------ Given data ------

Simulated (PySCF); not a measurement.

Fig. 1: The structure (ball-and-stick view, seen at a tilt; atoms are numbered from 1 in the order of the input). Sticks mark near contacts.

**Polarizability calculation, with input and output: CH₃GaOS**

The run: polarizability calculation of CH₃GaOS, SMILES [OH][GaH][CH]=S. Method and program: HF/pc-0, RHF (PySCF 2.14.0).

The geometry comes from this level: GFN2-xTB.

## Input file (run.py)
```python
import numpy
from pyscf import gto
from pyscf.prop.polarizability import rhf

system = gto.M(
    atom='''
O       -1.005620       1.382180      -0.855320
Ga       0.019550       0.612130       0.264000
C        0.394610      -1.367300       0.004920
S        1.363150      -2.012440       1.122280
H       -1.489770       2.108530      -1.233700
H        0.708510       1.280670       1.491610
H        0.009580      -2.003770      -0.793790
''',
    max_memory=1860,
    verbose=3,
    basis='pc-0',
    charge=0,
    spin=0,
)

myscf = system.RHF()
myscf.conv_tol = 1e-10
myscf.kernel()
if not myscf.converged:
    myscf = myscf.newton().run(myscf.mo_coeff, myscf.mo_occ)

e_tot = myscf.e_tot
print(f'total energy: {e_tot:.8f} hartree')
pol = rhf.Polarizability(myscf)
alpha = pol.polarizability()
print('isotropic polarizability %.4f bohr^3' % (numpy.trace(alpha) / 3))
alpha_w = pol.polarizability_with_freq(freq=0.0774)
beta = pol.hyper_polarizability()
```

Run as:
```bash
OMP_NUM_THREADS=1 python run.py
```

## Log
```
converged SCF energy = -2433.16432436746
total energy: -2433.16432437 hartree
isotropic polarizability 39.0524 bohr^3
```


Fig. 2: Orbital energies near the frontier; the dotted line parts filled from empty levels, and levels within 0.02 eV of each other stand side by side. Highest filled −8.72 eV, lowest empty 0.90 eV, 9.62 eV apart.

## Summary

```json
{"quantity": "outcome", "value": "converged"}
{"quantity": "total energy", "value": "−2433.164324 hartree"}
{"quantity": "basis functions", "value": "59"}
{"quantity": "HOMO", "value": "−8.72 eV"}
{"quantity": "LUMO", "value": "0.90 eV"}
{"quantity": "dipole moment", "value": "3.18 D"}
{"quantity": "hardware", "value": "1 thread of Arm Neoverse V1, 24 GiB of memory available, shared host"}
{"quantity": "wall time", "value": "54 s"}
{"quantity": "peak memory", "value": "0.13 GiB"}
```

------

* _Assignment_
Exactly as written, please transcribe the lines from the start of the records above to the line that holds "and output: CH₃GaOS**", both ends included.

* _Your response_
Simulated (PySCF); not a measurement.

Fig. 1: The structure (ball-and-stick view, seen at a tilt; atoms are numbered from 1 in the order of the input). Sticks mark near contacts.

**Polarizability calculation, with input and output: CH₃GaOS**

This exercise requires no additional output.